--- Recorded data Enclosed Below ---

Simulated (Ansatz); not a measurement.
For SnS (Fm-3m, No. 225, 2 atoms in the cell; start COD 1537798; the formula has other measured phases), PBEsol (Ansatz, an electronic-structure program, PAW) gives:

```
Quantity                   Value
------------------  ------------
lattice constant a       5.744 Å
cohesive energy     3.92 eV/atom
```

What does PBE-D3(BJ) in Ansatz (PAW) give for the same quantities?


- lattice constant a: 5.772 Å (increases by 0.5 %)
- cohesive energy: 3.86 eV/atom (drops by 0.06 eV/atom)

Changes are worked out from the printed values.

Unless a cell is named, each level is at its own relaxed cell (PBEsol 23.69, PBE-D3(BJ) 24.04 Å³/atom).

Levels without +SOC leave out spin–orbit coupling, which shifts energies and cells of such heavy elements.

--- End of Enclosed Recorded data ---

# Assigned task:
Set the material down exactly as written, starting at its first line. The line containing "Unless a cell" is the last one to include.

# Exercise output:
Simulated (Ansatz); not a measurement.
For SnS (Fm-3m, No. 225, 2 atoms in the cell; start COD 1537798; the formula has other measured phases), PBEsol (Ansatz, an electronic-structure program, PAW) gives:

```
Quantity                   Value
------------------  ------------
lattice constant a       5.744 Å
cohesive energy     3.92 eV/atom
```

What does PBE-D3(BJ) in Ansatz (PAW) give for the same quantities?


- lattice constant a: 5.772 Å (increases by 0.5 %)
- cohesive energy: 3.86 eV/atom (drops by 0.06 eV/atom)

Changes are worked out from the printed values.

Unless a cell is named, each level is at its own relaxed cell (PBEsol 23.69, PBE-D3(BJ) 24.04 Å³/atom).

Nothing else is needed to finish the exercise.